Segment Open

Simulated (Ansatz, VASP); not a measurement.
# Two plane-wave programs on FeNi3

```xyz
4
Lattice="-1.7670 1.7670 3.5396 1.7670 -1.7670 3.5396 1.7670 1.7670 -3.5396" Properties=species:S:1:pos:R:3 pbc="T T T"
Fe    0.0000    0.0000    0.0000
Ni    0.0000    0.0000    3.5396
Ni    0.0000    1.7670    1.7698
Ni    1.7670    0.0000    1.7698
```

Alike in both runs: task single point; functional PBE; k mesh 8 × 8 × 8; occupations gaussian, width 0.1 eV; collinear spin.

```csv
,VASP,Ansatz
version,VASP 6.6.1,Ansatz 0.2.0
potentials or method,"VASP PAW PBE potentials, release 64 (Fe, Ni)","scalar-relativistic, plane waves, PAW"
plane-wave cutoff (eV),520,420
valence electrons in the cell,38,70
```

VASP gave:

Segment Closed

- [WORK INSTRUCTION]: Please return every line of the listing exactly.

- [WORKED SOLUTION]:
Simulated (Ansatz, VASP); not a measurement.
# Two plane-wave programs on FeNi3

```xyz
4
Lattice="-1.7670 1.7670 3.5396 1.7670 -1.7670 3.5396 1.7670 1.7670 -3.5396" Properties=species:S:1:pos:R:3 pbc="T T T"
Fe    0.0000    0.0000    0.0000
Ni    0.0000    0.0000    3.5396
Ni    0.0000    1.7670    1.7698
Ni    1.7670    0.0000    1.7698
```

Alike in both runs: task single point; functional PBE; k mesh 8 × 8 × 8; occupations gaussian, width 0.1 eV; collinear spin.

```csv
,VASP,Ansatz
version,VASP 6.6.1,Ansatz 0.2.0
potentials or method,"VASP PAW PBE potentials, release 64 (Fe, Ni)","scalar-relativistic, plane waves, PAW"
plane-wave cutoff (eV),520,420
valence electrons in the cell,38,70
```

VASP gave:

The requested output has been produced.